▶ [Work task]: Look in the material below for the line with "Ansatz 0.2.0; DFT" and the line with "This step: GFN1-xTB", then set down exactly those two lines and all lines between, nothing more.

▶ [Data extract]:
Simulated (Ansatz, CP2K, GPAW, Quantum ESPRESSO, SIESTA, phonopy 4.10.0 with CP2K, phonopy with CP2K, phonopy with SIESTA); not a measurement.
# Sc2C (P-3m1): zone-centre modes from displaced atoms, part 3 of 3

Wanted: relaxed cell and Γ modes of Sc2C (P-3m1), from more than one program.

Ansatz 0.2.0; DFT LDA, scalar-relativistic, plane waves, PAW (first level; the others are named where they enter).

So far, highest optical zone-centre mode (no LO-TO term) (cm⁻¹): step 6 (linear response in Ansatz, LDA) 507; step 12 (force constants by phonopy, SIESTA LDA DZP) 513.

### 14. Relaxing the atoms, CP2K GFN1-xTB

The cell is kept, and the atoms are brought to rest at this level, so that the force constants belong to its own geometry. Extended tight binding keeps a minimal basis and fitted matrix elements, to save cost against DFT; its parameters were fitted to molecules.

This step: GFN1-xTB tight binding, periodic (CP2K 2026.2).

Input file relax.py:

▶ [Result]:
Ansatz 0.2.0; DFT LDA, scalar-relativistic, plane waves, PAW (first level; the others are named where they enter).

So far, highest optical zone-centre mode (no LO-TO term) (cm⁻¹): step 6 (linear response in Ansatz, LDA) 507; step 12 (force constants by phonopy, SIESTA LDA DZP) 513.

### 14. Relaxing the atoms, CP2K GFN1-xTB

The cell is kept, and the atoms are brought to rest at this level, so that the force constants belong to its own geometry. Extended tight binding keeps a minimal basis and fitted matrix elements, to save cost against DFT; its parameters were fitted to molecules.

This step: GFN1-xTB tight binding, periodic (CP2K 2026.2).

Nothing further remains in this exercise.